_ASSIGNMENT_
Repeat the whole listing exactly as it appears.

● ● ●

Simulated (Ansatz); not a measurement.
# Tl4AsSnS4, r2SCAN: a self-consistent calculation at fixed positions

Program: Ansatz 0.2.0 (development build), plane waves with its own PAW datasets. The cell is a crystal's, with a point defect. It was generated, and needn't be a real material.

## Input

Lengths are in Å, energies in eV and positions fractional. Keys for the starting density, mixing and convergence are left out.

● ● ●

_WORKED SOLUTION_
Simulated (Ansatz); not a measurement.
# Tl4AsSnS4, r2SCAN: a self-consistent calculation at fixed positions

Program: Ansatz 0.2.0 (development build), plane waves with its own PAW datasets. The cell is a crystal's, with a point defect. It was generated, and needn't be a real material.

## Input

Lengths are in Å, energies in eV and positions fractional. Keys for the starting density, mixing and convergence are left out.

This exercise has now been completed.